• [Brief]
Given the records below, transcribe each of them exactly.

• [Data provided]
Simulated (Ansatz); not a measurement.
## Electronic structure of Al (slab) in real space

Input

• [Exercise solution]
Simulated (Ansatz); not a measurement.
## Electronic structure of Al (slab) in real space

Input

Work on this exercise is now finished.